Required action: Copy the listing below in full, exactly.

BEGIN Data for review
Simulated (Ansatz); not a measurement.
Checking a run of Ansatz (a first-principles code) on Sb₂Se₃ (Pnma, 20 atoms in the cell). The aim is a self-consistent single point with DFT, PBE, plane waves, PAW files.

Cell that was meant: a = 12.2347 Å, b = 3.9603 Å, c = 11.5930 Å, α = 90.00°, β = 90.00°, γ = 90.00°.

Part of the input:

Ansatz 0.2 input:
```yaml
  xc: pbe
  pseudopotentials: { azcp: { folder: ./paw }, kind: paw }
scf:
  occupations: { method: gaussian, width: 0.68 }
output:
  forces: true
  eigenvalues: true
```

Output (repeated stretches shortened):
END Data for review

Task solution:
Simulated (Ansatz); not a measurement.
Checking a run of Ansatz (a first-principles code) on Sb₂Se₃ (Pnma, 20 atoms in the cell). The aim is a self-consistent single point with DFT, PBE, plane waves, PAW files.

Cell that was meant: a = 12.2347 Å, b = 3.9603 Å, c = 11.5930 Å, α = 90.00°, β = 90.00°, γ = 90.00°.

Part of the input:

Ansatz 0.2 input:
```yaml
  xc: pbe
  pseudopotentials: { azcp: { folder: ./paw }, kind: paw }
scf:
  occupations: { method: gaussian, width: 0.68 }
output:
  forces: true
  eigenvalues: true
```

Output (repeated stretches shortened):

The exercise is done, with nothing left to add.